- - - -

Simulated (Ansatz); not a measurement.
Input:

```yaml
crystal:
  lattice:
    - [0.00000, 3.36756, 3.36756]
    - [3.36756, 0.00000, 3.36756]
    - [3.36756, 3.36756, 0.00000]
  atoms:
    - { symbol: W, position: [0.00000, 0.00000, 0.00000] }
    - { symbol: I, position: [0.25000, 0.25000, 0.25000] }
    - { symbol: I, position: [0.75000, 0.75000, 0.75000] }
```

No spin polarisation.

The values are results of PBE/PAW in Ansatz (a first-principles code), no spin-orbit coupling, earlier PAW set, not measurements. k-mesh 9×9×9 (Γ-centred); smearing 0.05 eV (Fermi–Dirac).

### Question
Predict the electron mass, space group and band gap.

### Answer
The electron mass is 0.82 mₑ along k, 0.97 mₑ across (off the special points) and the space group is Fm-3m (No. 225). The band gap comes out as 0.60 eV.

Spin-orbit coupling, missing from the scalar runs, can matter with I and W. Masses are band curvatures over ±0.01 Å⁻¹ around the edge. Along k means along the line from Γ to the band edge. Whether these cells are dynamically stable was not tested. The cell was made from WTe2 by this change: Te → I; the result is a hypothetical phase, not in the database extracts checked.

- - - -

**Work order**
Beginning with the first line of the listing above, please write out every line exactly until you reach the line that contains "### Question", and include that one too.

**Your solution**
Simulated (Ansatz); not a measurement.
Input:

```yaml
crystal:
  lattice:
    - [0.00000, 3.36756, 3.36756]
    - [3.36756, 0.00000, 3.36756]
    - [3.36756, 3.36756, 0.00000]
  atoms:
    - { symbol: W, position: [0.00000, 0.00000, 0.00000] }
    - { symbol: I, position: [0.25000, 0.25000, 0.25000] }
    - { symbol: I, position: [0.75000, 0.75000, 0.75000] }
```

No spin polarisation.

The values are results of PBE/PAW in Ansatz (a first-principles code), no spin-orbit coupling, earlier PAW set, not measurements. k-mesh 9×9×9 (Γ-centred); smearing 0.05 eV (Fermi–Dirac).

### Question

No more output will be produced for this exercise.